WORK TASK | Having read the entries, repeat all of them exactly.

-- RECORDS SHOWN follows --
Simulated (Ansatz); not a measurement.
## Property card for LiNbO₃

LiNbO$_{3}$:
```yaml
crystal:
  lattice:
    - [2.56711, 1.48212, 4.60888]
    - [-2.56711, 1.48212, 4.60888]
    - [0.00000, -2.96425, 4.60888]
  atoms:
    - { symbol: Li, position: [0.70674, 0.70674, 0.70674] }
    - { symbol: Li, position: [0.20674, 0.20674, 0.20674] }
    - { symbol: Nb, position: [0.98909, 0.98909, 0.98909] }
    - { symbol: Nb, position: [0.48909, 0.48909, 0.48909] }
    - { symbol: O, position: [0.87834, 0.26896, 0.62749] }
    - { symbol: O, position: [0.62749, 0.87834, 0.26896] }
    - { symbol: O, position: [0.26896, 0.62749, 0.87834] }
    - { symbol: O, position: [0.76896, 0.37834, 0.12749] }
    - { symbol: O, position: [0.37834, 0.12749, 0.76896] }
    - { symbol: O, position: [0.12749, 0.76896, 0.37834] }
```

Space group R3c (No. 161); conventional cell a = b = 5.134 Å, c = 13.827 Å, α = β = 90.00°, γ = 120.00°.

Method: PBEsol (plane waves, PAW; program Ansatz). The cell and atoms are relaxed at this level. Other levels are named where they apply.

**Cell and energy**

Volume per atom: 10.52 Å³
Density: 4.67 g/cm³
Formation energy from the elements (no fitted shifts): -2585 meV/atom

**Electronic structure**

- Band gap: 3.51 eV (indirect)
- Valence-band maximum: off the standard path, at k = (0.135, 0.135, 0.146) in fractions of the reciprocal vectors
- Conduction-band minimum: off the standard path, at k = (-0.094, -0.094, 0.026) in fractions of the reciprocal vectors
-- RECORDS SHOWN concluded --

ANSWER AREA |
Simulated (Ansatz); not a measurement.
## Property card for LiNbO₃

LiNbO$_{3}$:
```yaml
crystal:
  lattice:
    - [2.56711, 1.48212, 4.60888]
    - [-2.56711, 1.48212, 4.60888]
    - [0.00000, -2.96425, 4.60888]
  atoms:
    - { symbol: Li, position: [0.70674, 0.70674, 0.70674] }
    - { symbol: Li, position: [0.20674, 0.20674, 0.20674] }
    - { symbol: Nb, position: [0.98909, 0.98909, 0.98909] }
    - { symbol: Nb, position: [0.48909, 0.48909, 0.48909] }
    - { symbol: O, position: [0.87834, 0.26896, 0.62749] }
    - { symbol: O, position: [0.62749, 0.87834, 0.26896] }
    - { symbol: O, position: [0.26896, 0.62749, 0.87834] }
    - { symbol: O, position: [0.76896, 0.37834, 0.12749] }
    - { symbol: O, position: [0.37834, 0.12749, 0.76896] }
    - { symbol: O, position: [0.12749, 0.76896, 0.37834] }
```

Space group R3c (No. 161); conventional cell a = b = 5.134 Å, c = 13.827 Å, α = β = 90.00°, γ = 120.00°.

Method: PBEsol (plane waves, PAW; program Ansatz). The cell and atoms are relaxed at this level. Other levels are named where they apply.

**Cell and energy**

Volume per atom: 10.52 Å³
Density: 4.67 g/cm³
Formation energy from the elements (no fitted shifts): -2585 meV/atom

**Electronic structure**

- Band gap: 3.51 eV (indirect)
- Valence-band maximum: off the standard path, at k = (0.135, 0.135, 0.146) in fractions of the reciprocal vectors
- Conduction-band minimum: off the standard path, at k = (-0.094, -0.094, 0.026) in fractions of the reciprocal vectors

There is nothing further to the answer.